• **Work task**: Repeat exactly the lines from the start of the entries below through the line containing "Caveats: the bulk". Omit the rest.

>>>>>

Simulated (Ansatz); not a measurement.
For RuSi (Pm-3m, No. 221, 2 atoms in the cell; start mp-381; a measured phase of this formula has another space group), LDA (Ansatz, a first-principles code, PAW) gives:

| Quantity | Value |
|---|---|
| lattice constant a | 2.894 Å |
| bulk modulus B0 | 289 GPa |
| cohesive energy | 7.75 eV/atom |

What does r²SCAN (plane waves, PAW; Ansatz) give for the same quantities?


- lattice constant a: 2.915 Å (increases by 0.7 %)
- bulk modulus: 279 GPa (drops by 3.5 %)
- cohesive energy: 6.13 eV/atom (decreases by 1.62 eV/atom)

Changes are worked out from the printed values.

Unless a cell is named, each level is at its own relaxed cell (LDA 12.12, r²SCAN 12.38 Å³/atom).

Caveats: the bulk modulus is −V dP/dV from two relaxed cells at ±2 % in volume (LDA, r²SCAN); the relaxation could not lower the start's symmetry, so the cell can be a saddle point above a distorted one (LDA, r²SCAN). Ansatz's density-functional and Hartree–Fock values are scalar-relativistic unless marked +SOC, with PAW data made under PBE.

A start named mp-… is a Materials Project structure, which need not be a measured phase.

<<<<<

• **Task solution**:
Simulated (Ansatz); not a measurement.
For RuSi (Pm-3m, No. 221, 2 atoms in the cell; start mp-381; a measured phase of this formula has another space group), LDA (Ansatz, a first-principles code, PAW) gives:

| Quantity | Value |
|---|---|
| lattice constant a | 2.894 Å |
| bulk modulus B0 | 289 GPa |
| cohesive energy | 7.75 eV/atom |

What does r²SCAN (plane waves, PAW; Ansatz) give for the same quantities?


- lattice constant a: 2.915 Å (increases by 0.7 %)
- bulk modulus: 279 GPa (drops by 3.5 %)
- cohesive energy: 6.13 eV/atom (decreases by 1.62 eV/atom)

Changes are worked out from the printed values.

Unless a cell is named, each level is at its own relaxed cell (LDA 12.12, r²SCAN 12.38 Å³/atom).

Caveats: the bulk modulus is −V dP/dV from two relaxed cells at ±2 % in volume (LDA, r²SCAN); the relaxation could not lower the start's symmetry, so the cell can be a saddle point above a distorted one (LDA, r²SCAN). Ansatz's density-functional and Hartree–Fock values are scalar-relativistic unless marked +SOC, with PAW data made under PBE.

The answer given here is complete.